═══ Records shown

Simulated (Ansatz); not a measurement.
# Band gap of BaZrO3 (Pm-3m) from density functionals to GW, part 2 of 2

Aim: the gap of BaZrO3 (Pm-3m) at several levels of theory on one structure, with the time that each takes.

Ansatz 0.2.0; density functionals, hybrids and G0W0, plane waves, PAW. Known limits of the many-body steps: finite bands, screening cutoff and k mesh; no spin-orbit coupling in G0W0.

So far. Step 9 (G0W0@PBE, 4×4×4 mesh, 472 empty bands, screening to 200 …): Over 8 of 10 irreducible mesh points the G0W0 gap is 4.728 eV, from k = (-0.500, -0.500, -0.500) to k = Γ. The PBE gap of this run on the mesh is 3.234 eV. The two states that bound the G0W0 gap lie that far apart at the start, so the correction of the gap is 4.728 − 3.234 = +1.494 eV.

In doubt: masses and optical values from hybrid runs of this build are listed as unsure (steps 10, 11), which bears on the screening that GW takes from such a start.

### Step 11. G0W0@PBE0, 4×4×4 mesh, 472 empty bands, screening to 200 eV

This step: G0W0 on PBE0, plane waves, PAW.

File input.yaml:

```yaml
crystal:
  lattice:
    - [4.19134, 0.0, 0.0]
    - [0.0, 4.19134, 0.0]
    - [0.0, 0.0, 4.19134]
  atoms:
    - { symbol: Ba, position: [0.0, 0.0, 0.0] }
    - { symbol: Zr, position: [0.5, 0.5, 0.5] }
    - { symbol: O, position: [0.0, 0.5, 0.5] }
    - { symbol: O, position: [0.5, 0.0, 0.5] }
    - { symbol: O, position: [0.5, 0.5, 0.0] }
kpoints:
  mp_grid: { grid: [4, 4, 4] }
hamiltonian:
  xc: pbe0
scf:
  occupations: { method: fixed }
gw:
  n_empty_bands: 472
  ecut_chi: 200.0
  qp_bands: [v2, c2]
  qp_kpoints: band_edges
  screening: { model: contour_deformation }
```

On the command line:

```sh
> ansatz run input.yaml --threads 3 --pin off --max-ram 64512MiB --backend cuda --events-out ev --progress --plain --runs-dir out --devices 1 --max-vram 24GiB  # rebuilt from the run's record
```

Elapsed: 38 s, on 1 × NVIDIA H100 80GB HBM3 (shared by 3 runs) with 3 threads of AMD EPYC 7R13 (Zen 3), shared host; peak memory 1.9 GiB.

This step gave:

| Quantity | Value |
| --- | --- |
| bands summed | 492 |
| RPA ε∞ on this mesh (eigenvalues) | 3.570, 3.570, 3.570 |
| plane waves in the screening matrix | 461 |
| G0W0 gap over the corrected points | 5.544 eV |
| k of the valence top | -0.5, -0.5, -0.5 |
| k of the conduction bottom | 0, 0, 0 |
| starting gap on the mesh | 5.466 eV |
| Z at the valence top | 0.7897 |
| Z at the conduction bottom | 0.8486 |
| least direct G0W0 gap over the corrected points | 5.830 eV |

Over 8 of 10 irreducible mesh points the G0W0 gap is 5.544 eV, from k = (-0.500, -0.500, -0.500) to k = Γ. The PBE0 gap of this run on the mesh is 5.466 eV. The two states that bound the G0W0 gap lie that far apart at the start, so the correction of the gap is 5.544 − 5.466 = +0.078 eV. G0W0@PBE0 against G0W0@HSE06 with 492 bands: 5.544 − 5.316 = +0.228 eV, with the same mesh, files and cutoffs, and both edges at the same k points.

══════

**Work order:**
Give again, exactly as written, the lines running from the first line of the data above through the line that contains "So far. Step".

**Exercise answer:**
Simulated (Ansatz); not a measurement.
# Band gap of BaZrO3 (Pm-3m) from density functionals to GW, part 2 of 2

Aim: the gap of BaZrO3 (Pm-3m) at several levels of theory on one structure, with the time that each takes.

Ansatz 0.2.0; density functionals, hybrids and G0W0, plane waves, PAW. Known limits of the many-body steps: finite bands, screening cutoff and k mesh; no spin-orbit coupling in G0W0.

So far. Step 9 (G0W0@PBE, 4×4×4 mesh, 472 empty bands, screening to 200 …): Over 8 of 10 irreducible mesh points the G0W0 gap is 4.728 eV, from k = (-0.500, -0.500, -0.500) to k = Γ. The PBE gap of this run on the mesh is 3.234 eV. The two states that bound the G0W0 gap lie that far apart at the start, so the correction of the gap is 4.728 − 3.234 = +1.494 eV.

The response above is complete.